........
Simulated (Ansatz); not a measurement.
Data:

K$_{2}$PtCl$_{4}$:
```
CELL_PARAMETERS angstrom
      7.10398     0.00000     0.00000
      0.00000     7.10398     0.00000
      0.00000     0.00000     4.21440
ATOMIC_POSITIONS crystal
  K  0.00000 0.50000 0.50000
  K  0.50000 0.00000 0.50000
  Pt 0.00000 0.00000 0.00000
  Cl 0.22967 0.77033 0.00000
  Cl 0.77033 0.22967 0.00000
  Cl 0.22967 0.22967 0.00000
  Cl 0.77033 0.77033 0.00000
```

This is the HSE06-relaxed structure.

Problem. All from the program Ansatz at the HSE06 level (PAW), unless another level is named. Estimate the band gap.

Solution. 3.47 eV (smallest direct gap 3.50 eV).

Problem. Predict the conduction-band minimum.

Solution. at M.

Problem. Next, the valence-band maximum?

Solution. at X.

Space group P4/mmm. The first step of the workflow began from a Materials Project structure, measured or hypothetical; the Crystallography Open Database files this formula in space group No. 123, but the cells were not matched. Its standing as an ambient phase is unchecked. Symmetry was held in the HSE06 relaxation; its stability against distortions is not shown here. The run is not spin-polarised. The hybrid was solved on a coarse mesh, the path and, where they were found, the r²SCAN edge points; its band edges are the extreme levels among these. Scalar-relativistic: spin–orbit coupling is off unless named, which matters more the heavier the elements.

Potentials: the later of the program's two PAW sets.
........

*Work task:*
Only those lines of the entries above that run from the line containing "Solution. 3.47 eV" to the line containing "Space group P4/mmm.", both included, should be transcribed exactly.

*Written solution:*
Solution. 3.47 eV (smallest direct gap 3.50 eV).

Problem. Predict the conduction-band minimum.

Solution. at M.

Problem. Next, the valence-band maximum?

Solution. at X.

Space group P4/mmm. The first step of the workflow began from a Materials Project structure, measured or hypothetical; the Crystallography Open Database files this formula in space group No. 123, but the cells were not matched. Its standing as an ambient phase is unchecked. Symmetry was held in the HSE06 relaxation; its stability against distortions is not shown here. The run is not spin-polarised. The hybrid was solved on a coarse mesh, the path and, where they were found, the r²SCAN edge points; its band edges are the extreme levels among these. Scalar-relativistic: spin–orbit coupling is off unless named, which matters more the heavier the elements.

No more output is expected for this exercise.